▶ Work task: As the lines appear below, please set them down exactly, starting at the first and finishing with the one containing "# C, step by step".

Records provided START

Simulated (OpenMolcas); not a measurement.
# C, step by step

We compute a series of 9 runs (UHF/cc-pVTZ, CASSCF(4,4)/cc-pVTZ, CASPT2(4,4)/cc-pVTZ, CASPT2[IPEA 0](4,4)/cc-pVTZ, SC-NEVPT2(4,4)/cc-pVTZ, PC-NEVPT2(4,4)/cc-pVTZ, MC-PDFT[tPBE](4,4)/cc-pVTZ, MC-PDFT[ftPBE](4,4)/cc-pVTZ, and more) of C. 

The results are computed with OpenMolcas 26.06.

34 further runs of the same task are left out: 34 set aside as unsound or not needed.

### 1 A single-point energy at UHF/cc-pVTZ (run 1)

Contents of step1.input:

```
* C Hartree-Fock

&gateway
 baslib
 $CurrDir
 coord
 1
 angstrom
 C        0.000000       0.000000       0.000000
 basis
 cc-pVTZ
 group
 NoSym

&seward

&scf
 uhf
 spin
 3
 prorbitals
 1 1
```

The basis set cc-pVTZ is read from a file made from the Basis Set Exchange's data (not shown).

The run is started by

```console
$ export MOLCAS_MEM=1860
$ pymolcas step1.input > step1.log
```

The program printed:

Records provided END

▶ Exercise result:
Simulated (OpenMolcas); not a measurement.
# C, step by step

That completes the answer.